■ Work order:
Give back the lines of the records exactly, starting at the first and ending at the one with "Ti4AlN3 (P6₃/mmc, No.".

= = = = = = =

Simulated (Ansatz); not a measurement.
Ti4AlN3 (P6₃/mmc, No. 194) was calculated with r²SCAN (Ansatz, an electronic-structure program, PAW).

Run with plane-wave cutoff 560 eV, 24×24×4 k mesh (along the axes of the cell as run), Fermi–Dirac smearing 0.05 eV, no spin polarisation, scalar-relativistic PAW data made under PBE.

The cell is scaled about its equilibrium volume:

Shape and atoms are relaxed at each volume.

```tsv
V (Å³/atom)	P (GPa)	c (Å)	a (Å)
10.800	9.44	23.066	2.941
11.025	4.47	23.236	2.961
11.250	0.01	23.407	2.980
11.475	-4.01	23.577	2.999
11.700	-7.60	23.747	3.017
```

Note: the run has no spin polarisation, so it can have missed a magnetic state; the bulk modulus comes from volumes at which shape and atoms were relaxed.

= = = = = = =

■ Problem solution:
Simulated (Ansatz); not a measurement.
Ti4AlN3 (P6₃/mmc, No. 194) was calculated with r²SCAN (Ansatz, an electronic-structure program, PAW).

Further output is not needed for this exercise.